▸ Requirement
The task here is to set down every line of the listing exactly.

▸ Data listing
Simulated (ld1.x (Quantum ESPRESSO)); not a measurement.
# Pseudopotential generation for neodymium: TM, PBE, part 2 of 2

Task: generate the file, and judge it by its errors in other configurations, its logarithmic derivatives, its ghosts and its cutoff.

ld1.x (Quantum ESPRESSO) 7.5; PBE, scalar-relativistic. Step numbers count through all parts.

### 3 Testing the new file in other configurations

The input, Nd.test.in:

▸ Task answer
Simulated (ld1.x (Quantum ESPRESSO)); not a measurement.
# Pseudopotential generation for neodymium: TM, PBE, part 2 of 2

Task: generate the file, and judge it by its errors in other configurations, its logarithmic derivatives, its ghosts and its cutoff.

ld1.x (Quantum ESPRESSO) 7.5; PBE, scalar-relativistic. Step numbers count through all parts.

### 3 Testing the new file in other configurations

The input, Nd.test.in:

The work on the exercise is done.